**PROVIDED RECORDS**
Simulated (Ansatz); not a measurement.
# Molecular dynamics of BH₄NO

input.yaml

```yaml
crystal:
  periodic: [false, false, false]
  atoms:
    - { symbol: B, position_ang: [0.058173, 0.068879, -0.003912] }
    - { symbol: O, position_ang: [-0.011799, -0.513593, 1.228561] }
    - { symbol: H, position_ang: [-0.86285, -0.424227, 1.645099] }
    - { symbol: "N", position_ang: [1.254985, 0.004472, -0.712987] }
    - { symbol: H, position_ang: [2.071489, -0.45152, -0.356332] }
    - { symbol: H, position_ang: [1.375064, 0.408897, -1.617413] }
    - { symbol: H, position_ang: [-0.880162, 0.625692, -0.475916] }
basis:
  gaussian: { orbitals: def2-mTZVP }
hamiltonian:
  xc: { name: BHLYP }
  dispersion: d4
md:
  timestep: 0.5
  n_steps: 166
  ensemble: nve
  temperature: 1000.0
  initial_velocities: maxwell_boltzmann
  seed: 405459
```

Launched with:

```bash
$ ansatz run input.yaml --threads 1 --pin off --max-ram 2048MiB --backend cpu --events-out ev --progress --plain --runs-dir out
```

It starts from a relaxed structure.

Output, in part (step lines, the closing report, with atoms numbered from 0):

**WORK REQUEST**
Beginning with the first line and ending with the last, copy the material above exactly.

**RESPONSE AREA**
Simulated (Ansatz); not a measurement.
# Molecular dynamics of BH₄NO

input.yaml

```yaml
crystal:
  periodic: [false, false, false]
  atoms:
    - { symbol: B, position_ang: [0.058173, 0.068879, -0.003912] }
    - { symbol: O, position_ang: [-0.011799, -0.513593, 1.228561] }
    - { symbol: H, position_ang: [-0.86285, -0.424227, 1.645099] }
    - { symbol: "N", position_ang: [1.254985, 0.004472, -0.712987] }
    - { symbol: H, position_ang: [2.071489, -0.45152, -0.356332] }
    - { symbol: H, position_ang: [1.375064, 0.408897, -1.617413] }
    - { symbol: H, position_ang: [-0.880162, 0.625692, -0.475916] }
basis:
  gaussian: { orbitals: def2-mTZVP }
hamiltonian:
  xc: { name: BHLYP }
  dispersion: d4
md:
  timestep: 0.5
  n_steps: 166
  ensemble: nve
  temperature: 1000.0
  initial_velocities: maxwell_boltzmann
  seed: 405459
```

Launched with:

```bash
$ ansatz run input.yaml --threads 1 --pin off --max-ram 2048MiB --backend cpu --events-out ev --progress --plain --runs-dir out
```

It starts from a relaxed structure.

Output, in part (step lines, the closing report, with atoms numbered from 0):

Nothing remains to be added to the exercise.